=== Work task ===
Every line below from the one containing "A: The run went to its last step." through the one containing "Q: How do temperature and energy run in time?" must be transcribed exactly. Omit all lines outside that stretch.

--- Data Enclosed Below ---

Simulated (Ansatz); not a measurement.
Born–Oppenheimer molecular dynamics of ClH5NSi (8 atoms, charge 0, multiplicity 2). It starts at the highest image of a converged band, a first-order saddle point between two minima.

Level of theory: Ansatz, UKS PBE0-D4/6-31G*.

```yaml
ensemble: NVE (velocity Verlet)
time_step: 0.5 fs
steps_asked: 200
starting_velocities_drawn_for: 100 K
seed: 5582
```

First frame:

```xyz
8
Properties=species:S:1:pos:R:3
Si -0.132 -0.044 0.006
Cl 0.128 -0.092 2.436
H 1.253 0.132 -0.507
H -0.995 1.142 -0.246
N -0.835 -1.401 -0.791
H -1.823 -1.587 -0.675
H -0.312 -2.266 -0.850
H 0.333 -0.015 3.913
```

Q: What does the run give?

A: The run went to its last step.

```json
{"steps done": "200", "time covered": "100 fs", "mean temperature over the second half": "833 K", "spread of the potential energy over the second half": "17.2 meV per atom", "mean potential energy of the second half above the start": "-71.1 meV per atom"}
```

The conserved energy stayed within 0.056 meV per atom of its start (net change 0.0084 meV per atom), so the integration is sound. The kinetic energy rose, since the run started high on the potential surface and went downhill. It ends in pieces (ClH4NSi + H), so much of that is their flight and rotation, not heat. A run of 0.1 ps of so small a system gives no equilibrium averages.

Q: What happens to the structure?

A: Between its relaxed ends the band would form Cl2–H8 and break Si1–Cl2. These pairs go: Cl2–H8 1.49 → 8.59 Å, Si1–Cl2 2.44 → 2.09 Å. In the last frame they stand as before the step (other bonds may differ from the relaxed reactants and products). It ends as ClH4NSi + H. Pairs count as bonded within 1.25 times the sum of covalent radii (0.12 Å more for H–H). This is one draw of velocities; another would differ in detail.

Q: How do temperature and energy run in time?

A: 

--- End of Enclosed Data ---

=== Task answer ===
A: The run went to its last step.

```json
{"steps done": "200", "time covered": "100 fs", "mean temperature over the second half": "833 K", "spread of the potential energy over the second half": "17.2 meV per atom", "mean potential energy of the second half above the start": "-71.1 meV per atom"}
```

The conserved energy stayed within 0.056 meV per atom of its start (net change 0.0084 meV per atom), so the integration is sound. The kinetic energy rose, since the run started high on the potential surface and went downhill. It ends in pieces (ClH4NSi + H), so much of that is their flight and rotation, not heat. A run of 0.1 ps of so small a system gives no equilibrium averages.

Q: What happens to the structure?

A: Between its relaxed ends the band would form Cl2–H8 and break Si1–Cl2. These pairs go: Cl2–H8 1.49 → 8.59 Å, Si1–Cl2 2.44 → 2.09 Å. In the last frame they stand as before the step (other bonds may differ from the relaxed reactants and products). It ends as ClH4NSi + H. Pairs count as bonded within 1.25 times the sum of covalent radii (0.12 Å more for H–H). This is one draw of velocities; another would differ in detail.

Q: How do temperature and energy run in time?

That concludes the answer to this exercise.